Your task is to return the data below, word for word.

BEGIN DATASET CONTENT
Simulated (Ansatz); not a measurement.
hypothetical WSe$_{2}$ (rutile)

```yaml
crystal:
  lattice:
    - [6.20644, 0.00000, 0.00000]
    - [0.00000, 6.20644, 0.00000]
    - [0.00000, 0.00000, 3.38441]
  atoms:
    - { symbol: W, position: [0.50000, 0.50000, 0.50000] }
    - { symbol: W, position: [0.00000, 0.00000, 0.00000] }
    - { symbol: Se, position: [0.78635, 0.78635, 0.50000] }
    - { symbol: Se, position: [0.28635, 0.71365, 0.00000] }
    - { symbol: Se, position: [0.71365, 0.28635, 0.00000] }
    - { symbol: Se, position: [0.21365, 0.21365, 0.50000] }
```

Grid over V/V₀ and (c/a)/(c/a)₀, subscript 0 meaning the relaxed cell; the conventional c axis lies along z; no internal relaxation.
END DATASET CONTENT

TASK RESULT:
Simulated (Ansatz); not a measurement.
hypothetical WSe$_{2}$ (rutile)

```yaml
crystal:
  lattice:
    - [6.20644, 0.00000, 0.00000]
    - [0.00000, 6.20644, 0.00000]
    - [0.00000, 0.00000, 3.38441]
  atoms:
    - { symbol: W, position: [0.50000, 0.50000, 0.50000] }
    - { symbol: W, position: [0.00000, 0.00000, 0.00000] }
    - { symbol: Se, position: [0.78635, 0.78635, 0.50000] }
    - { symbol: Se, position: [0.28635, 0.71365, 0.00000] }
    - { symbol: Se, position: [0.71365, 0.28635, 0.00000] }
    - { symbol: Se, position: [0.21365, 0.21365, 0.50000] }
```

Grid over V/V₀ and (c/a)/(c/a)₀, subscript 0 meaning the relaxed cell; the conventional c axis lies along z; no internal relaxation.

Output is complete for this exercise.